*Exercise*. Your answer must be an exact copy of every record.

Input data Block Start
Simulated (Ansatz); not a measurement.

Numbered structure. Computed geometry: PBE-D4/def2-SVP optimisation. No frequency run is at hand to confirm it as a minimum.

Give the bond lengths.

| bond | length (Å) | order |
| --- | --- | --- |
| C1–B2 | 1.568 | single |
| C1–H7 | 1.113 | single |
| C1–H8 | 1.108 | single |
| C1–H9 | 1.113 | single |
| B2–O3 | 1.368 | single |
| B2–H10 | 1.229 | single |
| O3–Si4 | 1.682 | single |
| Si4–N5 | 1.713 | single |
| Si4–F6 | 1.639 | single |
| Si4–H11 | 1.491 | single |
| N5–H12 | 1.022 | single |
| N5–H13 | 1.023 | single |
Input data Block End

*Reply*.
Simulated (Ansatz); not a measurement.

Numbered structure. Computed geometry: PBE-D4/def2-SVP optimisation. No frequency run is at hand to confirm it as a minimum.

Give the bond lengths.

| bond | length (Å) | order |
| --- | --- | --- |
| C1–B2 | 1.568 | single |
| C1–H7 | 1.113 | single |
| C1–H8 | 1.108 | single |
| C1–H9 | 1.113 | single |
| B2–O3 | 1.368 | single |
| B2–H10 | 1.229 | single |
| O3–Si4 | 1.682 | single |
| Si4–N5 | 1.713 | single |
| Si4–F6 | 1.639 | single |
| Si4–H11 | 1.491 | single |
| N5–H12 | 1.022 | single |
| N5–H13 | 1.023 | single |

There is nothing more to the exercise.